RECORDED DATA:

######

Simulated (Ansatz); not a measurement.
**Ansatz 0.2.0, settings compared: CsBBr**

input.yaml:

######

BRIEF:
Restate the data above in full, keeping every word as it is.

WRITTEN REPLY:
Simulated (Ansatz); not a measurement.
**Ansatz 0.2.0, settings compared: CsBBr**

input.yaml:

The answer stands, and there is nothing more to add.